--- START ---

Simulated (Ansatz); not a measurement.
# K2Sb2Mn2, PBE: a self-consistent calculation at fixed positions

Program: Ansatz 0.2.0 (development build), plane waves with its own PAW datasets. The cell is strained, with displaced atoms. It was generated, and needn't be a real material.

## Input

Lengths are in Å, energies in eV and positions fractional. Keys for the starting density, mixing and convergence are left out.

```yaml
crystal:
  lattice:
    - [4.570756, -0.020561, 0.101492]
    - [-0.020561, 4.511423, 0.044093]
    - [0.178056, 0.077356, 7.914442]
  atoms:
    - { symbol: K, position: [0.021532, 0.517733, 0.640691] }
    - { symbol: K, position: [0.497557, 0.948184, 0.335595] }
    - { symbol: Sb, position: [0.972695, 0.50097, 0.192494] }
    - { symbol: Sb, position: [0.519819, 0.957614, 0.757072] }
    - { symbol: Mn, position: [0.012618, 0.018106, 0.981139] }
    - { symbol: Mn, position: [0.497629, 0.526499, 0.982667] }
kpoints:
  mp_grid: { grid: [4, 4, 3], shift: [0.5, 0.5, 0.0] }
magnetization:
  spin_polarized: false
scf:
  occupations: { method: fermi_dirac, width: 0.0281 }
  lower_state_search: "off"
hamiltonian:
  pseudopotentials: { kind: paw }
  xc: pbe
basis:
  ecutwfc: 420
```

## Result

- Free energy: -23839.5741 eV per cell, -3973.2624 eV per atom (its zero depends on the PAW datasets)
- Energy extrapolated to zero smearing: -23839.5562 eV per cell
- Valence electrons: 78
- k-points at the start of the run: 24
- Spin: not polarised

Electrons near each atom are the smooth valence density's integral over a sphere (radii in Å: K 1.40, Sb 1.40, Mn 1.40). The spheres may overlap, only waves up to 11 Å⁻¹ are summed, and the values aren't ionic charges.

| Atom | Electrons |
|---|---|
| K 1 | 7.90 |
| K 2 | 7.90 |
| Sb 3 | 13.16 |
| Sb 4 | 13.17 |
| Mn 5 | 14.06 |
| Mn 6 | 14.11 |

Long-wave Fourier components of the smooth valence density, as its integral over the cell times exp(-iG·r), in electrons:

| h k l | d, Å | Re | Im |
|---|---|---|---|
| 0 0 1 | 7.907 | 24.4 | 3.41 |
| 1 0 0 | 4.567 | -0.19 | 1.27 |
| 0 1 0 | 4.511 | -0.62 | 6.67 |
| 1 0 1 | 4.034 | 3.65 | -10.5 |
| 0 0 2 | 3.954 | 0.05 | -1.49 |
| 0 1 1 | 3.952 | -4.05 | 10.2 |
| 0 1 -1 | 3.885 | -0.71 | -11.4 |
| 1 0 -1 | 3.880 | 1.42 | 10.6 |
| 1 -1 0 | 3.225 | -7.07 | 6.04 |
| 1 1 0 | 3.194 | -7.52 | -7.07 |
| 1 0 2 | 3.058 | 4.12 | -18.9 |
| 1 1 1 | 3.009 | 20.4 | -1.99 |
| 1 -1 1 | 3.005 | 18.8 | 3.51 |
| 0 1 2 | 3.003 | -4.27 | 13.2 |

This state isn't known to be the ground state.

--- END ---

> [WORK ORDER]: Give back every line from the beginning of the records through the line holding "# K2Sb2Mn2, PBE: a", exactly as it reads, and leave out the rest.

> [RESPONSE BOX]:
Simulated (Ansatz); not a measurement.
# K2Sb2Mn2, PBE: a self-consistent calculation at fixed positions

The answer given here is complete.